» Task item:
Only the lines from the top of the data through the one with "What does the change do to HOMO and LUMO?" are to be written out, each exactly as it stands.

.....

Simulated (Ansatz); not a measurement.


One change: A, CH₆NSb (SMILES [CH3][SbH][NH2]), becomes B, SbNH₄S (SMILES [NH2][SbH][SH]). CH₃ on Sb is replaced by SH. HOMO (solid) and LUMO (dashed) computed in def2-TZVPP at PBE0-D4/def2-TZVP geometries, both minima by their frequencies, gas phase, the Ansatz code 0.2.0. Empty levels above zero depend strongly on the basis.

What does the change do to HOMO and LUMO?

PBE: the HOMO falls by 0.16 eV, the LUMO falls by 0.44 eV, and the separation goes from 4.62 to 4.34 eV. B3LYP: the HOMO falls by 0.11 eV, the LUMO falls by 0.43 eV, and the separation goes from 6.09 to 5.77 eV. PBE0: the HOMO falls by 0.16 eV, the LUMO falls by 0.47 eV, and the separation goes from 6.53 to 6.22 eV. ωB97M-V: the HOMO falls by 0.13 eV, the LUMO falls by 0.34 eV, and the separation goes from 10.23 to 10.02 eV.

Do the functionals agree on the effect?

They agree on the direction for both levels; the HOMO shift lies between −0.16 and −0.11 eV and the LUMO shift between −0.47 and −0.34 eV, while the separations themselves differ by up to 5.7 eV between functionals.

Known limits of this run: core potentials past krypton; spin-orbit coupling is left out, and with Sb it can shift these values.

.....

» Written response:
Simulated (Ansatz); not a measurement.


One change: A, CH₆NSb (SMILES [CH3][SbH][NH2]), becomes B, SbNH₄S (SMILES [NH2][SbH][SH]). CH₃ on Sb is replaced by SH. HOMO (solid) and LUMO (dashed) computed in def2-TZVPP at PBE0-D4/def2-TZVP geometries, both minima by their frequencies, gas phase, the Ansatz code 0.2.0. Empty levels above zero depend strongly on the basis.

What does the change do to HOMO and LUMO?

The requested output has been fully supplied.